Work request.
Up to and including the line with "# Repolarisation of", please set down the entries below exactly, starting from the first line.

┌─ Available data
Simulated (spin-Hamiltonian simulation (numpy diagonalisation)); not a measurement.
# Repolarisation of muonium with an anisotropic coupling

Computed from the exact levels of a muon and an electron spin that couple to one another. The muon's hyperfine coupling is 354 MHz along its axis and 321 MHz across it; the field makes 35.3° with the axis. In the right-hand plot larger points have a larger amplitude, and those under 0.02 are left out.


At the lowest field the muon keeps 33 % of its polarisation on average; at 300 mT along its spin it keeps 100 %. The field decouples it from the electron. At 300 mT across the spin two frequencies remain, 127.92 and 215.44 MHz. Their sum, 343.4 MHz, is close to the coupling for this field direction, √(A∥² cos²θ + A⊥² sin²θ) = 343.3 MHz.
└─

Task result.
Simulated (spin-Hamiltonian simulation (numpy diagonalisation)); not a measurement.
# Repolarisation of muonium with an anisotropic coupling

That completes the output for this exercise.